Brief: Nothing in the records may be left out or reworded; return them exactly.

Provided data:
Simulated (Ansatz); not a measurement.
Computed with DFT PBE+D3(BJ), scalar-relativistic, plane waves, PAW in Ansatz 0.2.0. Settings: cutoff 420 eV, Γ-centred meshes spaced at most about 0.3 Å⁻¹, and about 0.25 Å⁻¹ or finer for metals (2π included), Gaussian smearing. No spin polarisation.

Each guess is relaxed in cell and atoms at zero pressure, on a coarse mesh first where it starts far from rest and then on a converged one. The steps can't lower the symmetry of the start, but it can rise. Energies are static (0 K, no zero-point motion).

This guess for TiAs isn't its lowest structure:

Worked solution:
Simulated (Ansatz); not a measurement.
Computed with DFT PBE+D3(BJ), scalar-relativistic, plane waves, PAW in Ansatz 0.2.0. Settings: cutoff 420 eV, Γ-centred meshes spaced at most about 0.3 Å⁻¹, and about 0.25 Å⁻¹ or finer for metals (2π included), Gaussian smearing. No spin polarisation.

Each guess is relaxed in cell and atoms at zero pressure, on a coarse mesh first where it starts far from rest and then on a converged one. The steps can't lower the symmetry of the start, but it can rise. Energies are static (0 K, no zero-point motion).

This guess for TiAs isn't its lowest structure:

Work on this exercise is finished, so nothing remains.